• [REQUIRED ACTION] Each line from the beginning of the data below through the line containing "ratio | 0.266 |" should be repeated exactly, please.

───
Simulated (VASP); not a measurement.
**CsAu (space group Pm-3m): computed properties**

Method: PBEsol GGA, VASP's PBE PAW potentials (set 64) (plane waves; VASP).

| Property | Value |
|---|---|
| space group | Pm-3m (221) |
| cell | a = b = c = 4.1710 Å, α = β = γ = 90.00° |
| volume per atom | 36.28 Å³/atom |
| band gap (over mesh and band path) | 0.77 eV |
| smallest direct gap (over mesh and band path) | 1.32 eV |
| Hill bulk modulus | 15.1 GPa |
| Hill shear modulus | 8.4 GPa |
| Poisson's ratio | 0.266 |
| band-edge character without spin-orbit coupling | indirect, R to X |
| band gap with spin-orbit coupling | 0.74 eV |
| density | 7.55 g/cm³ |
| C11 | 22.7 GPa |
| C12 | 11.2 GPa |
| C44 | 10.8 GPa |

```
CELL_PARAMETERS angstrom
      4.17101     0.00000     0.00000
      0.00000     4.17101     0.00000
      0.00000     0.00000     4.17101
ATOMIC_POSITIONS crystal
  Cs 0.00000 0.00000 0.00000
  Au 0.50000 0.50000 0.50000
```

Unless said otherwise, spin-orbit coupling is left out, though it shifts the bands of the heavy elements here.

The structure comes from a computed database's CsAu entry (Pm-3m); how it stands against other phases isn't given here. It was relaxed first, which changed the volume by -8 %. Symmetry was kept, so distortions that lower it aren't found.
───

• [EXERCISE RESULT]
Simulated (VASP); not a measurement.
**CsAu (space group Pm-3m): computed properties**

Method: PBEsol GGA, VASP's PBE PAW potentials (set 64) (plane waves; VASP).

| Property | Value |
|---|---|
| space group | Pm-3m (221) |
| cell | a = b = c = 4.1710 Å, α = β = γ = 90.00° |
| volume per atom | 36.28 Å³/atom |
| band gap (over mesh and band path) | 0.77 eV |
| smallest direct gap (over mesh and band path) | 1.32 eV |
| Hill bulk modulus | 15.1 GPa |
| Hill shear modulus | 8.4 GPa |
| Poisson's ratio | 0.266 |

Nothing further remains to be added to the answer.